BEGIN

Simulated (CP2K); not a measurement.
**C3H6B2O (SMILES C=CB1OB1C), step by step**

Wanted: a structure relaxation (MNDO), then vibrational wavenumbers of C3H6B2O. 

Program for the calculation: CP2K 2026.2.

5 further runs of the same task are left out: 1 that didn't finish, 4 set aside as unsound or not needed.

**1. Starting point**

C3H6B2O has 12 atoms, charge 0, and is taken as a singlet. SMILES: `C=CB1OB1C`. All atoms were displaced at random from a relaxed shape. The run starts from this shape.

END

**Assigned task**
Reproduce the data in its entirety, matching each character.

**Reply**
Simulated (CP2K); not a measurement.
**C3H6B2O (SMILES C=CB1OB1C), step by step**

Wanted: a structure relaxation (MNDO), then vibrational wavenumbers of C3H6B2O. 

Program for the calculation: CP2K 2026.2.

5 further runs of the same task are left out: 1 that didn't finish, 4 set aside as unsound or not needed.

**1. Starting point**

C3H6B2O has 12 atoms, charge 0, and is taken as a singlet. SMILES: `C=CB1OB1C`. All atoms were displaced at random from a relaxed shape. The run starts from this shape.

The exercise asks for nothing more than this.